Record excerpts:
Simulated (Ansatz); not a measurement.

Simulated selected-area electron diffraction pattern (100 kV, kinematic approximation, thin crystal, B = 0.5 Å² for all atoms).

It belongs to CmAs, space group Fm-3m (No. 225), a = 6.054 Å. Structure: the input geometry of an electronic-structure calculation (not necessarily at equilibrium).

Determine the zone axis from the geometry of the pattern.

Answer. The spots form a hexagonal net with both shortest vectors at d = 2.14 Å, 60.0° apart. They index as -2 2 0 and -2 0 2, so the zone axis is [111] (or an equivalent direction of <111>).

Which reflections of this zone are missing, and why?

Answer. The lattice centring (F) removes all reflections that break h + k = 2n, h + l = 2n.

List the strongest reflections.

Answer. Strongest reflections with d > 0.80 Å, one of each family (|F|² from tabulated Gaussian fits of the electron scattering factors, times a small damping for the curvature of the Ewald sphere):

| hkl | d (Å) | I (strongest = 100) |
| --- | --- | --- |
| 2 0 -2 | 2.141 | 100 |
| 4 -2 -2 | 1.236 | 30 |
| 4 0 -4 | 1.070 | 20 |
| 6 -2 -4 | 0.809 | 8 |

Work instruction:
The answer is the lines above between the line holding "1.236 | 30 |" and the line holding "1.070 | 20 |", inclusive, each written out exactly, and no others.

Answer area:
| 4 -2 -2 | 1.236 | 30 |
| 4 0 -4 | 1.070 | 20 |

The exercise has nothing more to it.